* _EXERCISE_: Print the listing below from its opening line through the line holding "-0.32 | 17.12 |", both ends included.

---*---

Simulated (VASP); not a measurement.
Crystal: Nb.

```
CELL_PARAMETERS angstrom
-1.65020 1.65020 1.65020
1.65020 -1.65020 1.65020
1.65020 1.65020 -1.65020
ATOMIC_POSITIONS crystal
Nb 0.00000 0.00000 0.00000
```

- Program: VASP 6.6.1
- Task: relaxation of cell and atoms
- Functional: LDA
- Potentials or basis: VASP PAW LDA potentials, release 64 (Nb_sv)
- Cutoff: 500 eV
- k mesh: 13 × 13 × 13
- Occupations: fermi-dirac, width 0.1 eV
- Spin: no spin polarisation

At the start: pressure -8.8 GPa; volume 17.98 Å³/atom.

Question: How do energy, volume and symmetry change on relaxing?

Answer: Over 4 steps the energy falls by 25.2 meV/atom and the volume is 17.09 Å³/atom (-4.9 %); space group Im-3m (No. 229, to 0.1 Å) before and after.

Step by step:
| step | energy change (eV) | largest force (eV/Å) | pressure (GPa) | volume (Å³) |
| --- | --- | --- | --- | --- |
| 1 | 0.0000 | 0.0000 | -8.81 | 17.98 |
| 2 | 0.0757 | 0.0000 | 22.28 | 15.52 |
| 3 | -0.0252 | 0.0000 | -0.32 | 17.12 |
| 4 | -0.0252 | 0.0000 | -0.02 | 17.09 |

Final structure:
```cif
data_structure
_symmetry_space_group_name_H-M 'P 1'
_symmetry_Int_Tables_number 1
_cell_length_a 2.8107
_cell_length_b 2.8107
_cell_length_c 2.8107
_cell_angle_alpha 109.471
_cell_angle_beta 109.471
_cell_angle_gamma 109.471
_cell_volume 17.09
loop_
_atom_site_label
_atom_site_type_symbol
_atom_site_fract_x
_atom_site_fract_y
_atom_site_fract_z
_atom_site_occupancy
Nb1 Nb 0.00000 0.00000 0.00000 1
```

---*---

* _SOLUTION_:
Simulated (VASP); not a measurement.
Crystal: Nb.

```
CELL_PARAMETERS angstrom
-1.65020 1.65020 1.65020
1.65020 -1.65020 1.65020
1.65020 1.65020 -1.65020
ATOMIC_POSITIONS crystal
Nb 0.00000 0.00000 0.00000
```

- Program: VASP 6.6.1
- Task: relaxation of cell and atoms
- Functional: LDA
- Potentials or basis: VASP PAW LDA potentials, release 64 (Nb_sv)
- Cutoff: 500 eV
- k mesh: 13 × 13 × 13
- Occupations: fermi-dirac, width 0.1 eV
- Spin: no spin polarisation

At the start: pressure -8.8 GPa; volume 17.98 Å³/atom.

Question: How do energy, volume and symmetry change on relaxing?

Answer: Over 4 steps the energy falls by 25.2 meV/atom and the volume is 17.09 Å³/atom (-4.9 %); space group Im-3m (No. 229, to 0.1 Å) before and after.

Step by step:
| step | energy change (eV) | largest force (eV/Å) | pressure (GPa) | volume (Å³) |
| --- | --- | --- | --- | --- |
| 1 | 0.0000 | 0.0000 | -8.81 | 17.98 |
| 2 | 0.0757 | 0.0000 | 22.28 | 15.52 |
| 3 | -0.0252 | 0.0000 | -0.32 | 17.12 |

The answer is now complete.